**Assignment:** Because the material must be preserved as it stands, copy every line exactly.

*** Opening of Source material ***
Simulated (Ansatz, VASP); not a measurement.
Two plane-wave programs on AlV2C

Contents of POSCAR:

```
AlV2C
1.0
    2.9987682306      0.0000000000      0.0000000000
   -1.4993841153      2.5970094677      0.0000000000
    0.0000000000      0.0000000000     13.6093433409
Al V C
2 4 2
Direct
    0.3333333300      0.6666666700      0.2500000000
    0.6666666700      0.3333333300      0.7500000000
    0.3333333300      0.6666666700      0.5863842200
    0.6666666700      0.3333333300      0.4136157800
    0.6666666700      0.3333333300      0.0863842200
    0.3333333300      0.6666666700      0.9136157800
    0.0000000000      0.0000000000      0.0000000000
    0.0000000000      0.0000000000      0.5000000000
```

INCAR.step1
*** Close of Source material ***

**Exercise output:**
Simulated (Ansatz, VASP); not a measurement.
Two plane-wave programs on AlV2C

Contents of POSCAR:

```
AlV2C
1.0
    2.9987682306      0.0000000000      0.0000000000
   -1.4993841153      2.5970094677      0.0000000000
    0.0000000000      0.0000000000     13.6093433409
Al V C
2 4 2
Direct
    0.3333333300      0.6666666700      0.2500000000
    0.6666666700      0.3333333300      0.7500000000
    0.3333333300      0.6666666700      0.5863842200
    0.6666666700      0.3333333300      0.4136157800
    0.6666666700      0.3333333300      0.0863842200
    0.3333333300      0.6666666700      0.9136157800
    0.0000000000      0.0000000000      0.0000000000
    0.0000000000      0.0000000000      0.5000000000
```

INCAR.step1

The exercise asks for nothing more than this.